> [RECORDS PROVIDED]
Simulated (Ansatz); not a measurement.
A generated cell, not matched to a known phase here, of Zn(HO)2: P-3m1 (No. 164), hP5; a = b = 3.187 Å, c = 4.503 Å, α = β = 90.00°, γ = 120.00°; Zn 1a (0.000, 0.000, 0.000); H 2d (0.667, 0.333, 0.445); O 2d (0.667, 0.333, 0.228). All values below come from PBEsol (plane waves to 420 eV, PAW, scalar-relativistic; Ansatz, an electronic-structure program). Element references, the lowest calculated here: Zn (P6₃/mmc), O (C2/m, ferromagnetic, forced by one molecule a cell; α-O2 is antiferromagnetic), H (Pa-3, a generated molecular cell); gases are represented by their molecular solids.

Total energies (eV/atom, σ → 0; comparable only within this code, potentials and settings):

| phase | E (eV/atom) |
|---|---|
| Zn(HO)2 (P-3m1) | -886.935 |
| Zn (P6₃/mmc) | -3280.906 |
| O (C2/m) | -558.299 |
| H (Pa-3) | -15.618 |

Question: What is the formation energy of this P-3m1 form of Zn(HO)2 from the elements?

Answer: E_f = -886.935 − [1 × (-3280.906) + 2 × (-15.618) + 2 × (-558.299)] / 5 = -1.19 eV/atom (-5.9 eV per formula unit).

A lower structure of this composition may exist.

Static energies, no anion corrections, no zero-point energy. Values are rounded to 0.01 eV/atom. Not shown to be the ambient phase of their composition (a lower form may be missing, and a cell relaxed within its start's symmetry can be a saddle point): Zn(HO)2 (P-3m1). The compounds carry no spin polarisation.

> [WORK INSTRUCTION]
Set down each entry above again exactly as it reads.

> [WRITTEN REPLY]
Simulated (Ansatz); not a measurement.
A generated cell, not matched to a known phase here, of Zn(HO)2: P-3m1 (No. 164), hP5; a = b = 3.187 Å, c = 4.503 Å, α = β = 90.00°, γ = 120.00°; Zn 1a (0.000, 0.000, 0.000); H 2d (0.667, 0.333, 0.445); O 2d (0.667, 0.333, 0.228). All values below come from PBEsol (plane waves to 420 eV, PAW, scalar-relativistic; Ansatz, an electronic-structure program). Element references, the lowest calculated here: Zn (P6₃/mmc), O (C2/m, ferromagnetic, forced by one molecule a cell; α-O2 is antiferromagnetic), H (Pa-3, a generated molecular cell); gases are represented by their molecular solids.

Total energies (eV/atom, σ → 0; comparable only within this code, potentials and settings):

| phase | E (eV/atom) |
|---|---|
| Zn(HO)2 (P-3m1) | -886.935 |
| Zn (P6₃/mmc) | -3280.906 |
| O (C2/m) | -558.299 |
| H (Pa-3) | -15.618 |

Question: What is the formation energy of this P-3m1 form of Zn(HO)2 from the elements?

Answer: E_f = -886.935 − [1 × (-3280.906) + 2 × (-15.618) + 2 × (-558.299)] / 5 = -1.19 eV/atom (-5.9 eV per formula unit).

A lower structure of this composition may exist.

Static energies, no anion corrections, no zero-point energy. Values are rounded to 0.01 eV/atom. Not shown to be the ambient phase of their composition (a lower form may be missing, and a cell relaxed within its start's symmetry can be a saddle point): Zn(HO)2 (P-3m1). The compounds carry no spin polarisation.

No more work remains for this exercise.